========================================

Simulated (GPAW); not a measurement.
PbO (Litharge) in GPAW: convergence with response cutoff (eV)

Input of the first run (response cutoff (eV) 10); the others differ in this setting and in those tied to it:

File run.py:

========================================

ASSIGNED TASK: Please transcribe all of the data above exactly.

WRITTEN SOLUTION:
Simulated (GPAW); not a measurement.
PbO (Litharge) in GPAW: convergence with response cutoff (eV)

Input of the first run (response cutoff (eV) 10); the others differ in this setting and in those tied to it:

File run.py:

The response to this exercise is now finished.